**PROVIDED INFORMATION**:
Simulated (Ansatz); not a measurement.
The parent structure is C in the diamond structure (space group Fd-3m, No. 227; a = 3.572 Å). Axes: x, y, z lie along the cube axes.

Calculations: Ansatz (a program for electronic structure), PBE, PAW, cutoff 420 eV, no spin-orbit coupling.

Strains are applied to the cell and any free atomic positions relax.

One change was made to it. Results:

**TASK ITEM**: All of the lines above should be returned exactly as written.

**ANSWER SECTION**:
Simulated (Ansatz); not a measurement.
The parent structure is C in the diamond structure (space group Fd-3m, No. 227; a = 3.572 Å). Axes: x, y, z lie along the cube axes.

Calculations: Ansatz (a program for electronic structure), PBE, PAW, cutoff 420 eV, no spin-orbit coupling.

Strains are applied to the cell and any free atomic positions relax.

One change was made to it. Results:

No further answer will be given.